### Work instruction
Repeat the full listing that follows, word for word.

################
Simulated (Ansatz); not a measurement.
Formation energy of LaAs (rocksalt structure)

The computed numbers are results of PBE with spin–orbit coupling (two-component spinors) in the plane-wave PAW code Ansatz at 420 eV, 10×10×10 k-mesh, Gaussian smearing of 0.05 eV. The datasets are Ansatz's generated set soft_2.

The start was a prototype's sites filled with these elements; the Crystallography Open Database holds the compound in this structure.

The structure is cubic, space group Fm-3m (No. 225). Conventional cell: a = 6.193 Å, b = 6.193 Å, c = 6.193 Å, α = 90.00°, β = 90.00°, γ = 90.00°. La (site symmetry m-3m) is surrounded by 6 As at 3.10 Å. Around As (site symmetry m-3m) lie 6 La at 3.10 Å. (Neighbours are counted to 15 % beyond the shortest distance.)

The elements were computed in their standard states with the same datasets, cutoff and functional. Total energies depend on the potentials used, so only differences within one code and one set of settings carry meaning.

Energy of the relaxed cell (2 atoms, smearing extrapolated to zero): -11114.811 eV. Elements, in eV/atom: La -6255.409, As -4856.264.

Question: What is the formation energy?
################

### Reply
Simulated (Ansatz); not a measurement.
Formation energy of LaAs (rocksalt structure)

The computed numbers are results of PBE with spin–orbit coupling (two-component spinors) in the plane-wave PAW code Ansatz at 420 eV, 10×10×10 k-mesh, Gaussian smearing of 0.05 eV. The datasets are Ansatz's generated set soft_2.

The start was a prototype's sites filled with these elements; the Crystallography Open Database holds the compound in this structure.

The structure is cubic, space group Fm-3m (No. 225). Conventional cell: a = 6.193 Å, b = 6.193 Å, c = 6.193 Å, α = 90.00°, β = 90.00°, γ = 90.00°. La (site symmetry m-3m) is surrounded by 6 As at 3.10 Å. Around As (site symmetry m-3m) lie 6 La at 3.10 Å. (Neighbours are counted to 15 % beyond the shortest distance.)

The elements were computed in their standard states with the same datasets, cutoff and functional. Total energies depend on the potentials used, so only differences within one code and one set of settings carry meaning.

Energy of the relaxed cell (2 atoms, smearing extrapolated to zero): -11114.811 eV. Elements, in eV/atom: La -6255.409, As -4856.264.

Question: What is the formation energy?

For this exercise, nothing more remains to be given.